Copy out the material in full. Leave every line as it is.

**Information**

◇ ◇ ◇ ◇ ◇

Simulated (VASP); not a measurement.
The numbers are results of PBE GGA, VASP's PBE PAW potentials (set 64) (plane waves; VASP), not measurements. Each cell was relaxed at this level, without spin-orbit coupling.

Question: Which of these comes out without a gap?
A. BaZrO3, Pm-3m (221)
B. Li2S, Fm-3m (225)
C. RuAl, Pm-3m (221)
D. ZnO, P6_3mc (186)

◇ ◇ ◇ ◇ ◇

**Exercise answer**
Simulated (VASP); not a measurement.
The numbers are results of PBE GGA, VASP's PBE PAW potentials (set 64) (plane waves; VASP), not measurements. Each cell was relaxed at this level, without spin-orbit coupling.

Question: Which of these comes out without a gap?
A. BaZrO3, Pm-3m (221)
B. Li2S, Fm-3m (225)
C. RuAl, Pm-3m (221)
D. ZnO, P6_3mc (186)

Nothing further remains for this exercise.